Below are lines of data; restate word for word those running from the line containing "single point |" to the line containing "width 0.05 eV |", inclusive, and no others.

=== Begin Enclosure ===

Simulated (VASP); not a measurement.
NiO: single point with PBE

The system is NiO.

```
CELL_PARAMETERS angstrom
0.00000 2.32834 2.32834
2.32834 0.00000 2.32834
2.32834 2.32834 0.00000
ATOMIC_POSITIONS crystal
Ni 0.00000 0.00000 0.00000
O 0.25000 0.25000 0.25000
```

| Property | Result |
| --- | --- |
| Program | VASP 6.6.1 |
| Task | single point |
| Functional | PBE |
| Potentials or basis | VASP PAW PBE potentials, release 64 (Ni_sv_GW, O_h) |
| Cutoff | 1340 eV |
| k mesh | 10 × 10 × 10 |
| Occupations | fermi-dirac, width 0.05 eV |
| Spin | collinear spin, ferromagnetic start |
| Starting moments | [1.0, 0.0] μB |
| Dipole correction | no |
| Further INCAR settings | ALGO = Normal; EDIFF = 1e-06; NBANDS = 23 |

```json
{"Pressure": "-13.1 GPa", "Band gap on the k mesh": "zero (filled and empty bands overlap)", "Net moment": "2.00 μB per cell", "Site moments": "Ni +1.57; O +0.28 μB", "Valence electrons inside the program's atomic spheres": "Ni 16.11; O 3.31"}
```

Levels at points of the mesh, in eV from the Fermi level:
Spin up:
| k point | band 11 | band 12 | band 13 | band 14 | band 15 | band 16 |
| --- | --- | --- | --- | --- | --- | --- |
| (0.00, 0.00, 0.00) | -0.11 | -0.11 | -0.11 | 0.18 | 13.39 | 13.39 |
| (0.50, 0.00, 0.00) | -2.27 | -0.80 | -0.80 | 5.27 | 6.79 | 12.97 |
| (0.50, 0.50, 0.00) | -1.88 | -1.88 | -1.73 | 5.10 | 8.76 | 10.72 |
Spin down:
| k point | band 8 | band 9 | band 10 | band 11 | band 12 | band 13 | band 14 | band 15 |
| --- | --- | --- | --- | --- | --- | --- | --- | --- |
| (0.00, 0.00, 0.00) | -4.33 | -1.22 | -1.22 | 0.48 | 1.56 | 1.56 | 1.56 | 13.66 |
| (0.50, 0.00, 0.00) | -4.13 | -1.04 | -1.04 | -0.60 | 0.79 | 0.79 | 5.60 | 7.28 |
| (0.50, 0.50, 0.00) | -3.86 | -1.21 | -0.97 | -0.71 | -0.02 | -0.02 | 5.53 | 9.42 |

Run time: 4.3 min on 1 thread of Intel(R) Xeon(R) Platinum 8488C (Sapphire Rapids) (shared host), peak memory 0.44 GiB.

=== End Enclosure ===

Task response.
| Task | single point |
| Functional | PBE |
| Potentials or basis | VASP PAW PBE potentials, release 64 (Ni_sv_GW, O_h) |
| Cutoff | 1340 eV |
| k mesh | 10 × 10 × 10 |
| Occupations | fermi-dirac, width 0.05 eV |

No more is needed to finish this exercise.